◆ Supplied entries ◆
^^^^^^^^

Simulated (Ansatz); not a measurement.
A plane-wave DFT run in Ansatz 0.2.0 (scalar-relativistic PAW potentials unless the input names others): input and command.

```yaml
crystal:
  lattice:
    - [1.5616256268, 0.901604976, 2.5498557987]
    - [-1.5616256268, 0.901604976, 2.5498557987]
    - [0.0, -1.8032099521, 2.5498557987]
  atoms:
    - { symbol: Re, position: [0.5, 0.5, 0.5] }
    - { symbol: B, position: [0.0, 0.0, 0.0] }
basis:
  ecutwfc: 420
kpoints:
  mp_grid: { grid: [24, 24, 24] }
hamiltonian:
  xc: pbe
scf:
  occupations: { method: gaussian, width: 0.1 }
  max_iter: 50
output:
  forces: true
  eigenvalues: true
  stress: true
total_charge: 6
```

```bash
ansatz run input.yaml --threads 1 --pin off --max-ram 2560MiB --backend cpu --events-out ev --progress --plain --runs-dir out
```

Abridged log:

^^^^^^^^

◆ Work item ◆
Repeat the material in full. Nothing may differ.

◆ Response ◆
Simulated (Ansatz); not a measurement.
A plane-wave DFT run in Ansatz 0.2.0 (scalar-relativistic PAW potentials unless the input names others): input and command.

```yaml
crystal:
  lattice:
    - [1.5616256268, 0.901604976, 2.5498557987]
    - [-1.5616256268, 0.901604976, 2.5498557987]
    - [0.0, -1.8032099521, 2.5498557987]
  atoms:
    - { symbol: Re, position: [0.5, 0.5, 0.5] }
    - { symbol: B, position: [0.0, 0.0, 0.0] }
basis:
  ecutwfc: 420
kpoints:
  mp_grid: { grid: [24, 24, 24] }
hamiltonian:
  xc: pbe
scf:
  occupations: { method: gaussian, width: 0.1 }
  max_iter: 50
output:
  forces: true
  eigenvalues: true
  stress: true
total_charge: 6
```

```bash
ansatz run input.yaml --threads 1 --pin off --max-ram 2560MiB --backend cpu --events-out ev --progress --plain --runs-dir out
```

Abridged log:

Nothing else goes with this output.